→ **Work item**: Whatever appears in the records should be given again exactly, down to the last mark.

(Data shown begins)
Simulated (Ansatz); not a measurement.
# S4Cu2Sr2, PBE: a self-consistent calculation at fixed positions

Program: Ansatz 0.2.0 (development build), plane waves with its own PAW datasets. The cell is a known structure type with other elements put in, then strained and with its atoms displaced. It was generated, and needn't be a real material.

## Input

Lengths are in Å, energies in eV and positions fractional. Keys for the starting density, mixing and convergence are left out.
(Data shown ends)

→ **Written answer**:
Simulated (Ansatz); not a measurement.
# S4Cu2Sr2, PBE: a self-consistent calculation at fixed positions

Program: Ansatz 0.2.0 (development build), plane waves with its own PAW datasets. The cell is a known structure type with other elements put in, then strained and with its atoms displaced. It was generated, and needn't be a real material.

## Input

Lengths are in Å, energies in eV and positions fractional. Keys for the starting density, mixing and convergence are left out.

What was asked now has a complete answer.